* WORK REQUEST *
Exactly the lines from the beginning of the material to the line with "(2) 8.01 Å³/atom." are to be repeated, both ends included.

* MATERIAL SUPPLIED *
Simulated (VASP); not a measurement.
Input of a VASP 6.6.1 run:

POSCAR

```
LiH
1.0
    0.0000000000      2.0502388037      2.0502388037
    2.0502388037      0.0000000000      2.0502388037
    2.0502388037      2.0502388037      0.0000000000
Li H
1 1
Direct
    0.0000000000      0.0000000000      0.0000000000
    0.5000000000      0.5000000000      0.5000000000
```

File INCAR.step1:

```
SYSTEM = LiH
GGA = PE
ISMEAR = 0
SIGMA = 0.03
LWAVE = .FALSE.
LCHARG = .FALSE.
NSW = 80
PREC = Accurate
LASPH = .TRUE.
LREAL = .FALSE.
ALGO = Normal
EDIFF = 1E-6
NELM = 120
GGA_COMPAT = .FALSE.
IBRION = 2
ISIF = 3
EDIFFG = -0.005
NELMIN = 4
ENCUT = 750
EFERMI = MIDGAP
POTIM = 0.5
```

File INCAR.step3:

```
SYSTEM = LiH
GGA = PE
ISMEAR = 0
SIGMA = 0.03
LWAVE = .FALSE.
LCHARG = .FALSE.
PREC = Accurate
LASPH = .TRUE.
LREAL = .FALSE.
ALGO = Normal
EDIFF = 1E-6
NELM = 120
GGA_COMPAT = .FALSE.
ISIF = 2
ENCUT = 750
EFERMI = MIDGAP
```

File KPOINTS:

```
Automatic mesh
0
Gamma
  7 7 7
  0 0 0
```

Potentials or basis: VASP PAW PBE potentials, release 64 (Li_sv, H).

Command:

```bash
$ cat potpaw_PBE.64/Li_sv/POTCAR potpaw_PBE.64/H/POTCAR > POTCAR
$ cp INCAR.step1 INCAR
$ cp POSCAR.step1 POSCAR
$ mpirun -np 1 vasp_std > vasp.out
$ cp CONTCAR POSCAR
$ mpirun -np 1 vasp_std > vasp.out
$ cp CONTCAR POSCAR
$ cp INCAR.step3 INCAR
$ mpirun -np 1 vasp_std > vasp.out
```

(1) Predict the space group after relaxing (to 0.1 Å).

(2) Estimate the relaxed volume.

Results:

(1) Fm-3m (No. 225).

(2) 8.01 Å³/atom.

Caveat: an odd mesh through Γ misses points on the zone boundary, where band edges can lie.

* RESPONSE BOX *
Simulated (VASP); not a measurement.
Input of a VASP 6.6.1 run:

POSCAR

```
LiH
1.0
    0.0000000000      2.0502388037      2.0502388037
    2.0502388037      0.0000000000      2.0502388037
    2.0502388037      2.0502388037      0.0000000000
Li H
1 1
Direct
    0.0000000000      0.0000000000      0.0000000000
    0.5000000000      0.5000000000      0.5000000000
```

File INCAR.step1:

```
SYSTEM = LiH
GGA = PE
ISMEAR = 0
SIGMA = 0.03
LWAVE = .FALSE.
LCHARG = .FALSE.
NSW = 80
PREC = Accurate
LASPH = .TRUE.
LREAL = .FALSE.
ALGO = Normal
EDIFF = 1E-6
NELM = 120
GGA_COMPAT = .FALSE.
IBRION = 2
ISIF = 3
EDIFFG = -0.005
NELMIN = 4
ENCUT = 750
EFERMI = MIDGAP
POTIM = 0.5
```

File INCAR.step3:

```
SYSTEM = LiH
GGA = PE
ISMEAR = 0
SIGMA = 0.03
LWAVE = .FALSE.
LCHARG = .FALSE.
PREC = Accurate
LASPH = .TRUE.
LREAL = .FALSE.
ALGO = Normal
EDIFF = 1E-6
NELM = 120
GGA_COMPAT = .FALSE.
ISIF = 2
ENCUT = 750
EFERMI = MIDGAP
```

File KPOINTS:

```
Automatic mesh
0
Gamma
  7 7 7
  0 0 0
```

Potentials or basis: VASP PAW PBE potentials, release 64 (Li_sv, H).

Command:

```bash
$ cat potpaw_PBE.64/Li_sv/POTCAR potpaw_PBE.64/H/POTCAR > POTCAR
$ cp INCAR.step1 INCAR
$ cp POSCAR.step1 POSCAR
$ mpirun -np 1 vasp_std > vasp.out
$ cp CONTCAR POSCAR
$ mpirun -np 1 vasp_std > vasp.out
$ cp CONTCAR POSCAR
$ cp INCAR.step3 INCAR
$ mpirun -np 1 vasp_std > vasp.out
```

(1) Predict the space group after relaxing (to 0.1 Å).

(2) Estimate the relaxed volume.

Results:

(1) Fm-3m (No. 225).

(2) 8.01 Å³/atom.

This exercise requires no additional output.